■ Work item
What are the lines of the listing below, word for word, from the first down to the one that contains "At the start"?

━━━━━━
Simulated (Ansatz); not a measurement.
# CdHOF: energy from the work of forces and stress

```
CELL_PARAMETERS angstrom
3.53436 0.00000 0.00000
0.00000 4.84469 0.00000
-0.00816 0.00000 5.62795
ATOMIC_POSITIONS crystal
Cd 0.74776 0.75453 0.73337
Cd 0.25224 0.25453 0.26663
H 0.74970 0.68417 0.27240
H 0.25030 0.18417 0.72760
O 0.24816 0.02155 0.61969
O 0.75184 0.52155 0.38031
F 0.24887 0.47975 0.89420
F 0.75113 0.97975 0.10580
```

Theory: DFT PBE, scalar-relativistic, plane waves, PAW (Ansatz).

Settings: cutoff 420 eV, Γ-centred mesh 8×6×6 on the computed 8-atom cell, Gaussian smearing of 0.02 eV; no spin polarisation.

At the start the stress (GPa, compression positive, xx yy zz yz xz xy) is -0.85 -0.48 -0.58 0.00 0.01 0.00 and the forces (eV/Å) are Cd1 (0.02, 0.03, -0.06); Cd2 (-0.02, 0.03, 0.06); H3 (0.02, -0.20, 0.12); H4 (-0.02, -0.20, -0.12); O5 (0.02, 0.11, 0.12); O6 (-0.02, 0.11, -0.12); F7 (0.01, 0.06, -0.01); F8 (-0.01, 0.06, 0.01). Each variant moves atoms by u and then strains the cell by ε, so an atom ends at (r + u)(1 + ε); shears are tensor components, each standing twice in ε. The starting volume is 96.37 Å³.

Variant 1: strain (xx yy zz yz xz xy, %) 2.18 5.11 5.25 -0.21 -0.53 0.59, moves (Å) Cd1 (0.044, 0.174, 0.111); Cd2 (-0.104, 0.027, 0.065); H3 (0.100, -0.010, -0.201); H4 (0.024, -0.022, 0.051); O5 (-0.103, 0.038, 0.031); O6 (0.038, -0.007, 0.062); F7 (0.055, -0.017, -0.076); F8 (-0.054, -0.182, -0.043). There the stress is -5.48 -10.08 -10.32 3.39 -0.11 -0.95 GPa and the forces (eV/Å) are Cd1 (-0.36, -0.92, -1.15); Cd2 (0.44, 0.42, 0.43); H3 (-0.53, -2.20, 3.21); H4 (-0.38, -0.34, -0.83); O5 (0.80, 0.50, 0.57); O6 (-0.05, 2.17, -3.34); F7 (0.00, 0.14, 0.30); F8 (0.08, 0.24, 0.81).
━━━━━━

■ Response box
Simulated (Ansatz); not a measurement.
# CdHOF: energy from the work of forces and stress

```
CELL_PARAMETERS angstrom
3.53436 0.00000 0.00000
0.00000 4.84469 0.00000
-0.00816 0.00000 5.62795
ATOMIC_POSITIONS crystal
Cd 0.74776 0.75453 0.73337
Cd 0.25224 0.25453 0.26663
H 0.74970 0.68417 0.27240
H 0.25030 0.18417 0.72760
O 0.24816 0.02155 0.61969
O 0.75184 0.52155 0.38031
F 0.24887 0.47975 0.89420
F 0.75113 0.97975 0.10580
```

Theory: DFT PBE, scalar-relativistic, plane waves, PAW (Ansatz).

Settings: cutoff 420 eV, Γ-centred mesh 8×6×6 on the computed 8-atom cell, Gaussian smearing of 0.02 eV; no spin polarisation.

At the start the stress (GPa, compression positive, xx yy zz yz xz xy) is -0.85 -0.48 -0.58 0.00 0.01 0.00 and the forces (eV/Å) are Cd1 (0.02, 0.03, -0.06); Cd2 (-0.02, 0.03, 0.06); H3 (0.02, -0.20, 0.12); H4 (-0.02, -0.20, -0.12); O5 (0.02, 0.11, 0.12); O6 (-0.02, 0.11, -0.12); F7 (0.01, 0.06, -0.01); F8 (-0.01, 0.06, 0.01). Each variant moves atoms by u and then strains the cell by ε, so an atom ends at (r + u)(1 + ε); shears are tensor components, each standing twice in ε. The starting volume is 96.37 Å³.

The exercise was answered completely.